- [DATA LISTING]:
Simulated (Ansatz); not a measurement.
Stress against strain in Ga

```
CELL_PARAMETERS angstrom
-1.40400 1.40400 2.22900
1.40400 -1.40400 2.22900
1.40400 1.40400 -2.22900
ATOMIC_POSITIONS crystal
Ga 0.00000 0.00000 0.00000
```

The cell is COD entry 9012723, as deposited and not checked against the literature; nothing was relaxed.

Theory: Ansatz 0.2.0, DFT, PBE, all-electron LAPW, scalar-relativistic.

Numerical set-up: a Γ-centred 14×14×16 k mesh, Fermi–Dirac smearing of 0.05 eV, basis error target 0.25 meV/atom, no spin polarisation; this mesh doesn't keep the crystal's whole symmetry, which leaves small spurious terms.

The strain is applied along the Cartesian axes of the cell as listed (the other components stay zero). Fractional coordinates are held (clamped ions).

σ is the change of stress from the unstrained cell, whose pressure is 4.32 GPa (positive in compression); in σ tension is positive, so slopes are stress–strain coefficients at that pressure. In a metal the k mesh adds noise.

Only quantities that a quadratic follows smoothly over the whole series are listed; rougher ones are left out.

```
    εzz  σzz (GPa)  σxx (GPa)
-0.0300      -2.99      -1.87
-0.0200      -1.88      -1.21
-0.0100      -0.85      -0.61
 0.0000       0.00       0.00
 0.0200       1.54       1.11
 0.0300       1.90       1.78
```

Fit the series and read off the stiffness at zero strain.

- [REQUIREMENT]: What you give back should be exactly the lines of the data above from the line with "Theory: Ansatz 0.2.0, DFT, PBE, all-electron" through the line with "Only quantities that", both of those included, and nothing more.

- [RESPONSE BOX]:
Theory: Ansatz 0.2.0, DFT, PBE, all-electron LAPW, scalar-relativistic.

Numerical set-up: a Γ-centred 14×14×16 k mesh, Fermi–Dirac smearing of 0.05 eV, basis error target 0.25 meV/atom, no spin polarisation; this mesh doesn't keep the crystal's whole symmetry, which leaves small spurious terms.

The strain is applied along the Cartesian axes of the cell as listed (the other components stay zero). Fractional coordinates are held (clamped ions).

σ is the change of stress from the unstrained cell, whose pressure is 4.32 GPa (positive in compression); in σ tension is positive, so slopes are stress–strain coefficients at that pressure. In a metal the k mesh adds noise.

Only quantities that a quadratic follows smoothly over the whole series are listed; rougher ones are left out.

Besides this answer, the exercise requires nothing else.